For the material below, output exactly the span from the line with "0.00 | 0.147 |" to the line with "0.21 | 0.130 |", including both, and nothing besides.

*** Begin section ***

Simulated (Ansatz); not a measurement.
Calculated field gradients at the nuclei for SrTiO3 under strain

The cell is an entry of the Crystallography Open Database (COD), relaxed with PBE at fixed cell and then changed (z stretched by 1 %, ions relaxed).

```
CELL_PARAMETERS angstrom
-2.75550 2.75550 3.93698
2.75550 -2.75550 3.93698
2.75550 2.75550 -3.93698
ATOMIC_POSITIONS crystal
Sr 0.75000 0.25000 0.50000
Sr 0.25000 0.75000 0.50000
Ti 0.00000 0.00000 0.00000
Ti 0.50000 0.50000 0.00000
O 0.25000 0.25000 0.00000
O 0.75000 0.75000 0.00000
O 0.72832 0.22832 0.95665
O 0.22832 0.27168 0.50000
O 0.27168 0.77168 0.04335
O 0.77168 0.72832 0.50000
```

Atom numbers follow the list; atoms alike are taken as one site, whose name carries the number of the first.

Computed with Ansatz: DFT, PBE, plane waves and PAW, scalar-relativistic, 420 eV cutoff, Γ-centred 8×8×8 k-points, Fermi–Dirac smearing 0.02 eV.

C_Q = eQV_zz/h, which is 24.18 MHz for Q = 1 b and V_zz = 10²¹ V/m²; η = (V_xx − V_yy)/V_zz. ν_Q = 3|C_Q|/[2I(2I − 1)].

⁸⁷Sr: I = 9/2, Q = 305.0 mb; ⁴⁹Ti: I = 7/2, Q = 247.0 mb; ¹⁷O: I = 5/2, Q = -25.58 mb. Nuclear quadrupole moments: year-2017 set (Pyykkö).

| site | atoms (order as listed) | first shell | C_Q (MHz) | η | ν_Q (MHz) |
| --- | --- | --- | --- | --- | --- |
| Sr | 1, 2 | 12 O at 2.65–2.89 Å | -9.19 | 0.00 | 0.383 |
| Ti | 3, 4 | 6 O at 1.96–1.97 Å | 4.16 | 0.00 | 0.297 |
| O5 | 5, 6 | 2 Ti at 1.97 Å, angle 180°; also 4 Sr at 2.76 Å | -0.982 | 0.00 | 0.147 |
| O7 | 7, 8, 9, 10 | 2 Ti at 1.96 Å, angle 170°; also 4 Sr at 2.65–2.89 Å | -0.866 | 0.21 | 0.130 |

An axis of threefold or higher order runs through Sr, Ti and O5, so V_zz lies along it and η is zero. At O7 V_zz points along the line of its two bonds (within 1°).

*** End section ***

## TASK OUTPUT
| O5 | 5, 6 | 2 Ti at 1.97 Å, angle 180°; also 4 Sr at 2.76 Å | -0.982 | 0.00 | 0.147 |
| O7 | 7, 8, 9, 10 | 2 Ti at 1.96 Å, angle 170°; also 4 Sr at 2.65–2.89 Å | -0.866 | 0.21 | 0.130 |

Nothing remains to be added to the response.